§ Work request
Copy the listing below line for line, from its opening line to the one with "The cell has", both included; stop there.

───── Provided information ─────

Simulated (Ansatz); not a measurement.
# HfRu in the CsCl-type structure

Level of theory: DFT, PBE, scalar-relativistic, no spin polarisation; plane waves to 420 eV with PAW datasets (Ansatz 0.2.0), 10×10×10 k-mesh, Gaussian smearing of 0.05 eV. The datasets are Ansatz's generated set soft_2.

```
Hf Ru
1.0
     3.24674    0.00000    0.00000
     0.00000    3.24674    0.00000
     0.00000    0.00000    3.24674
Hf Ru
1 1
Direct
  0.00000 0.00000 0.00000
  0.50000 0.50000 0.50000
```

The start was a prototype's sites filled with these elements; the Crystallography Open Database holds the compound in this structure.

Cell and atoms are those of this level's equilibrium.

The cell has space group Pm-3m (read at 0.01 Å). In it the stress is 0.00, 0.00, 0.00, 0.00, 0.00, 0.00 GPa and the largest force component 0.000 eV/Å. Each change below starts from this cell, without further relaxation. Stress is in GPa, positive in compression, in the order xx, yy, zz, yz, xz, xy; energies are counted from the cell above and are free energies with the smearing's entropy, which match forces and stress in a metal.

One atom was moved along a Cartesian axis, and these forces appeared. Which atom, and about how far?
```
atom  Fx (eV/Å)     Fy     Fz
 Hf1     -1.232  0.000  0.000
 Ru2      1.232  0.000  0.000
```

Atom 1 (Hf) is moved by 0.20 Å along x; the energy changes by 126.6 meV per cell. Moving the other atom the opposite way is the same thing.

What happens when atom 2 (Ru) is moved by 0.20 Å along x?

─────

§ Worked solution
Simulated (Ansatz); not a measurement.
# HfRu in the CsCl-type structure

Level of theory: DFT, PBE, scalar-relativistic, no spin polarisation; plane waves to 420 eV with PAW datasets (Ansatz 0.2.0), 10×10×10 k-mesh, Gaussian smearing of 0.05 eV. The datasets are Ansatz's generated set soft_2.

```
Hf Ru
1.0
     3.24674    0.00000    0.00000
     0.00000    3.24674    0.00000
     0.00000    0.00000    3.24674
Hf Ru
1 1
Direct
  0.00000 0.00000 0.00000
  0.50000 0.50000 0.50000
```

The start was a prototype's sites filled with these elements; the Crystallography Open Database holds the compound in this structure.

Cell and atoms are those of this level's equilibrium.

The cell has space group Pm-3m (read at 0.01 Å). In it the stress is 0.00, 0.00, 0.00, 0.00, 0.00, 0.00 GPa and the largest force component 0.000 eV/Å. Each change below starts from this cell, without further relaxation. Stress is in GPa, positive in compression, in the order xx, yy, zz, yz, xz, xy; energies are counted from the cell above and are free energies with the smearing's entropy, which match forces and stress in a metal.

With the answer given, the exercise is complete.